Work item
A word-for-word restatement of the full listing is required.

Extracted data
──────

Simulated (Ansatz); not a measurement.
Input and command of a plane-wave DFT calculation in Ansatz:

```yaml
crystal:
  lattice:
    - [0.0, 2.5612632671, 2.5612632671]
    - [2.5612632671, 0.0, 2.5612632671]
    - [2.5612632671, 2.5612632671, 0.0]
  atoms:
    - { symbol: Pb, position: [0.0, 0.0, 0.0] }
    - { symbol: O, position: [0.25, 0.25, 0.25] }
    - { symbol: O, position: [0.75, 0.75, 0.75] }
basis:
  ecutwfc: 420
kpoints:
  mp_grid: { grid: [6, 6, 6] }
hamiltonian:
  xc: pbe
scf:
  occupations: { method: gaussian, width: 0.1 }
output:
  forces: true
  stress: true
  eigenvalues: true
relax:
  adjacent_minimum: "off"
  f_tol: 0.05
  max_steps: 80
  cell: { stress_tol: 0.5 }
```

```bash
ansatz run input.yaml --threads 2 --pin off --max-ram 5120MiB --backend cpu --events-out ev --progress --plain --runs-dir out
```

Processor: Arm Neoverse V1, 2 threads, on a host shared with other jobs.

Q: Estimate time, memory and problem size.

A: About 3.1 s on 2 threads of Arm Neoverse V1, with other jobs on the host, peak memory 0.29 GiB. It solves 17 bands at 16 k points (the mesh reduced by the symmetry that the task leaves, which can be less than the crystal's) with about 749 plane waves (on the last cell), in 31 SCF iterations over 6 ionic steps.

──────

Your response
Simulated (Ansatz); not a measurement.
Input and command of a plane-wave DFT calculation in Ansatz:

```yaml
crystal:
  lattice:
    - [0.0, 2.5612632671, 2.5612632671]
    - [2.5612632671, 0.0, 2.5612632671]
    - [2.5612632671, 2.5612632671, 0.0]
  atoms:
    - { symbol: Pb, position: [0.0, 0.0, 0.0] }
    - { symbol: O, position: [0.25, 0.25, 0.25] }
    - { symbol: O, position: [0.75, 0.75, 0.75] }
basis:
  ecutwfc: 420
kpoints:
  mp_grid: { grid: [6, 6, 6] }
hamiltonian:
  xc: pbe
scf:
  occupations: { method: gaussian, width: 0.1 }
output:
  forces: true
  stress: true
  eigenvalues: true
relax:
  adjacent_minimum: "off"
  f_tol: 0.05
  max_steps: 80
  cell: { stress_tol: 0.5 }
```

```bash
ansatz run input.yaml --threads 2 --pin off --max-ram 5120MiB --backend cpu --events-out ev --progress --plain --runs-dir out
```

Processor: Arm Neoverse V1, 2 threads, on a host shared with other jobs.

Q: Estimate time, memory and problem size.

A: About 3.1 s on 2 threads of Arm Neoverse V1, with other jobs on the host, peak memory 0.29 GiB. It solves 17 bands at 16 k points (the mesh reduced by the symmetry that the task leaves, which can be less than the crystal's) with about 749 plane waves (on the last cell), in 31 SCF iterations over 6 ionic steps.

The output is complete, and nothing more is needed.